* Assigned task
Retype each entry. Leave nothing out.

* Record excerpts
###

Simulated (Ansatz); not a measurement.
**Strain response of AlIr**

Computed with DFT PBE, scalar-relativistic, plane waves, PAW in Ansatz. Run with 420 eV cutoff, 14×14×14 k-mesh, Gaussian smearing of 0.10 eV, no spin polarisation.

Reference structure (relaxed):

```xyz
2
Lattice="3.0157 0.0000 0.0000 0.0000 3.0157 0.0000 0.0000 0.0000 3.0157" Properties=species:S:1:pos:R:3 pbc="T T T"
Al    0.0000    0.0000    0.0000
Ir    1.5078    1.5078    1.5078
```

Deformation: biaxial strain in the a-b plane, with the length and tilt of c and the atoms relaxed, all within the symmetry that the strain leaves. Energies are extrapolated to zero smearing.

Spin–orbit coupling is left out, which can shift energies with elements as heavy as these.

###

* Answer section
Simulated (Ansatz); not a measurement.
**Strain response of AlIr**

Computed with DFT PBE, scalar-relativistic, plane waves, PAW in Ansatz. Run with 420 eV cutoff, 14×14×14 k-mesh, Gaussian smearing of 0.10 eV, no spin polarisation.

Reference structure (relaxed):

```xyz
2
Lattice="3.0157 0.0000 0.0000 0.0000 3.0157 0.0000 0.0000 0.0000 3.0157" Properties=species:S:1:pos:R:3 pbc="T T T"
Al    0.0000    0.0000    0.0000
Ir    1.5078    1.5078    1.5078
```

Deformation: biaxial strain in the a-b plane, with the length and tilt of c and the atoms relaxed, all within the symmetry that the strain leaves. Energies are extrapolated to zero smearing.

Spin–orbit coupling is left out, which can shift energies with elements as heavy as these.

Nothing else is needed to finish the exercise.